Data extract:
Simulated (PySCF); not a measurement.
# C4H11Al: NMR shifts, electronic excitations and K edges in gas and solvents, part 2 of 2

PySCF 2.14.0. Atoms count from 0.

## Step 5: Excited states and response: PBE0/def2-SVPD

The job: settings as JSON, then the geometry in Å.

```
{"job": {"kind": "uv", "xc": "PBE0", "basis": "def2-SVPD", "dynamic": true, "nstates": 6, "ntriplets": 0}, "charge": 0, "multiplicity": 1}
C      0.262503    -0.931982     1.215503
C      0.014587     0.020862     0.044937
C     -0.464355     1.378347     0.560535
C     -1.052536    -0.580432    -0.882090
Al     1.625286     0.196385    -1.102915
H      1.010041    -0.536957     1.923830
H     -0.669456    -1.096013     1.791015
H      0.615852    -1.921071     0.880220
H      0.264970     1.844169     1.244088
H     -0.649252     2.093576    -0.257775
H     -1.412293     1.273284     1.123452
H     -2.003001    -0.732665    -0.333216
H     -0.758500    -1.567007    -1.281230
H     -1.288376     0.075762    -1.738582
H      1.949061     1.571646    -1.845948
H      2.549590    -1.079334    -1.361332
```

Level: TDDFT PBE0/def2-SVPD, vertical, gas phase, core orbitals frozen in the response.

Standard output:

Work item:
Would you retype exactly the lines above, from the line with "## Step 5: Excited" to the line with "Level: TDDFT PBE0/def2-SVPD, vertical, gas", with both end lines kept and nothing more?

Problem solution:
## Step 5: Excited states and response: PBE0/def2-SVPD

The job: settings as JSON, then the geometry in Å.

```
{"job": {"kind": "uv", "xc": "PBE0", "basis": "def2-SVPD", "dynamic": true, "nstates": 6, "ntriplets": 0}, "charge": 0, "multiplicity": 1}
C      0.262503    -0.931982     1.215503
C      0.014587     0.020862     0.044937
C     -0.464355     1.378347     0.560535
C     -1.052536    -0.580432    -0.882090
Al     1.625286     0.196385    -1.102915
H      1.010041    -0.536957     1.923830
H     -0.669456    -1.096013     1.791015
H      0.615852    -1.921071     0.880220
H      0.264970     1.844169     1.244088
H     -0.649252     2.093576    -0.257775
H     -1.412293     1.273284     1.123452
H     -2.003001    -0.732665    -0.333216
H     -0.758500    -1.567007    -1.281230
H     -1.288376     0.075762    -1.738582
H      1.949061     1.571646    -1.845948
H      2.549590    -1.079334    -1.361332
```

Level: TDDFT PBE0/def2-SVPD, vertical, gas phase, core orbitals frozen in the response.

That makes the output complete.